### TASK ITEM:
Find "### What does the change do to HOMO and LUMO?" and "PBE: the HOMO" in the records below. Copy the lines holding them and every line between, exactly, and no others.

### GIVEN ENTRIES:
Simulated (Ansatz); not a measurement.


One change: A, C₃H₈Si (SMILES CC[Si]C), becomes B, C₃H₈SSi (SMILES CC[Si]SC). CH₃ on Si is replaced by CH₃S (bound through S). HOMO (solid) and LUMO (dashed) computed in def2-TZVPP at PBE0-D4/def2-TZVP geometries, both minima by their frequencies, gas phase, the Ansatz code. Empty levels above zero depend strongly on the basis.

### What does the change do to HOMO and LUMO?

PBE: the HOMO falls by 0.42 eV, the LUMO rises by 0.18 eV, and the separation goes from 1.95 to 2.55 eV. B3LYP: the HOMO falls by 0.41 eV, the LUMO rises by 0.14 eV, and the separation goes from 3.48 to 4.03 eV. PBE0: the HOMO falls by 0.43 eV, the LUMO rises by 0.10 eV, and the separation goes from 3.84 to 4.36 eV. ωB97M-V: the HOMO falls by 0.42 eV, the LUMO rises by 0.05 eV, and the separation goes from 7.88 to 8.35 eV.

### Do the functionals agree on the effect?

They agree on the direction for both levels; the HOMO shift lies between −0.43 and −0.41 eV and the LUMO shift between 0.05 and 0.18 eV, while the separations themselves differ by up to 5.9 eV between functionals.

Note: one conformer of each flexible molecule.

### WRITTEN REPLY:
### What does the change do to HOMO and LUMO?

PBE: the HOMO falls by 0.42 eV, the LUMO rises by 0.18 eV, and the separation goes from 1.95 to 2.55 eV. B3LYP: the HOMO falls by 0.41 eV, the LUMO rises by 0.14 eV, and the separation goes from 3.48 to 4.03 eV. PBE0: the HOMO falls by 0.43 eV, the LUMO rises by 0.10 eV, and the separation goes from 3.84 to 4.36 eV. ωB97M-V: the HOMO falls by 0.42 eV, the LUMO rises by 0.05 eV, and the separation goes from 7.88 to 8.35 eV.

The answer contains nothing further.